LISTED RECORDS:
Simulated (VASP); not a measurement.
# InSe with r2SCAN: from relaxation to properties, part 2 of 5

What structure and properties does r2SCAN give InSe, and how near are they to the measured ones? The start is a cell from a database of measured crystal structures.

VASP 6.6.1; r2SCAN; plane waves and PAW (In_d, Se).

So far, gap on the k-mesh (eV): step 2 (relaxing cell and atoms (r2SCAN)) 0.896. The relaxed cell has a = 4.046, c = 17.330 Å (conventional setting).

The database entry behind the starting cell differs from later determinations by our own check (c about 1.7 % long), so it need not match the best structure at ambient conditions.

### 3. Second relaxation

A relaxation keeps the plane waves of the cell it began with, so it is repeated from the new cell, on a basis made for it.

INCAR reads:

WORK ITEM:
"So far, gap" marks the last line to print; print everything from the first line of the data through that line, unchanged, and nothing more.

EXERCISE RESPONSE:
Simulated (VASP); not a measurement.
# InSe with r2SCAN: from relaxation to properties, part 2 of 5

What structure and properties does r2SCAN give InSe, and how near are they to the measured ones? The start is a cell from a database of measured crystal structures.

VASP 6.6.1; r2SCAN; plane waves and PAW (In_d, Se).

So far, gap on the k-mesh (eV): step 2 (relaxing cell and atoms (r2SCAN)) 0.896. The relaxed cell has a = 4.046, c = 17.330 Å (conventional setting).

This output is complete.